BRIEF: Write the data out verbatim.

START RECORDS PROVIDED

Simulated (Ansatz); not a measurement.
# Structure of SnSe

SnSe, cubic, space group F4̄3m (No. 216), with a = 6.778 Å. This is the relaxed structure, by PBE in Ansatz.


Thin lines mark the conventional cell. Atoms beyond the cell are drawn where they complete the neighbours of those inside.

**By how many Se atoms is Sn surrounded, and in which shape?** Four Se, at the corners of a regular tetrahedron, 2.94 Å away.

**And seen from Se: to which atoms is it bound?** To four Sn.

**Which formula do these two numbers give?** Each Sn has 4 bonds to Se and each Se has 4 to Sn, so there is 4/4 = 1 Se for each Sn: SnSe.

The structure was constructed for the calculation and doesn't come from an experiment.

END RECORDS PROVIDED

ANSWER BOX:
Simulated (Ansatz); not a measurement.
# Structure of SnSe

SnSe, cubic, space group F4̄3m (No. 216), with a = 6.778 Å. This is the relaxed structure, by PBE in Ansatz.


Thin lines mark the conventional cell. Atoms beyond the cell are drawn where they complete the neighbours of those inside.

**By how many Se atoms is Sn surrounded, and in which shape?** Four Se, at the corners of a regular tetrahedron, 2.94 Å away.

**And seen from Se: to which atoms is it bound?** To four Sn.

**Which formula do these two numbers give?** Each Sn has 4 bonds to Se and each Se has 4 to Sn, so there is 4/4 = 1 Se for each Sn: SnSe.

The structure was constructed for the calculation and doesn't come from an experiment.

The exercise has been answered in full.